■ ACTIVITY:
Return the run of lines below that opens with the line containing "# Relaxation around Pb on the K site in KBr" and closes with the line containing "Left: the surroundings", keeping each one exact.

■ GIVEN ENTRIES:
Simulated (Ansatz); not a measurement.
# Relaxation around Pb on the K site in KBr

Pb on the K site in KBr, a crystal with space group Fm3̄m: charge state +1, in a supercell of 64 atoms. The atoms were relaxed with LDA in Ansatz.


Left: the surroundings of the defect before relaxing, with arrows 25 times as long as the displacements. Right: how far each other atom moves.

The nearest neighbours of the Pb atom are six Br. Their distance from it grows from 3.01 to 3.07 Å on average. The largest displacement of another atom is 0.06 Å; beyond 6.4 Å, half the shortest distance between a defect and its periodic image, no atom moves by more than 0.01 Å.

■ ANSWER SPACE:
# Relaxation around Pb on the K site in KBr

Pb on the K site in KBr, a crystal with space group Fm3̄m: charge state +1, in a supercell of 64 atoms. The atoms were relaxed with LDA in Ansatz.


Left: the surroundings of the defect before relaxing, with arrows 25 times as long as the displacements. Right: how far each other atom moves.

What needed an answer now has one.